--- START ---

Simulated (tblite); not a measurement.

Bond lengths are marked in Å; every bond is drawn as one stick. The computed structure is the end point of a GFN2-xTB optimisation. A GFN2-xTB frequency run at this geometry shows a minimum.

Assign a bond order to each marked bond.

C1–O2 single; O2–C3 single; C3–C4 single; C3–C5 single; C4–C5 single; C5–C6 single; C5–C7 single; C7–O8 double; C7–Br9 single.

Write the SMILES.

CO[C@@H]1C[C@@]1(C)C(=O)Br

--- END ---

◆ Action item ◆
All lines above from the one containing "Assign a bond order to each marked bond." to the one containing "Write the SMILES." must be repeated exactly, both lines included, and no others.

◆ Your solution ◆
Assign a bond order to each marked bond.

C1–O2 single; O2–C3 single; C3–C4 single; C3–C5 single; C4–C5 single; C5–C6 single; C5–C7 single; C7–O8 double; C7–Br9 single.

Write the SMILES.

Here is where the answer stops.